Work request =>
Every entry must be output exactly as it was written.

------ Data for review ------
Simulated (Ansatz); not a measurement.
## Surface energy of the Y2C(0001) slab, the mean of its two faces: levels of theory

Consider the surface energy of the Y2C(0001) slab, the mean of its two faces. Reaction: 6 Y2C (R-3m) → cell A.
------

Expected answer =>
Simulated (Ansatz); not a measurement.
## Surface energy of the Y2C(0001) slab, the mean of its two faces: levels of theory

Consider the surface energy of the Y2C(0001) slab, the mean of its two faces. Reaction: 6 Y2C (R-3m) → cell A.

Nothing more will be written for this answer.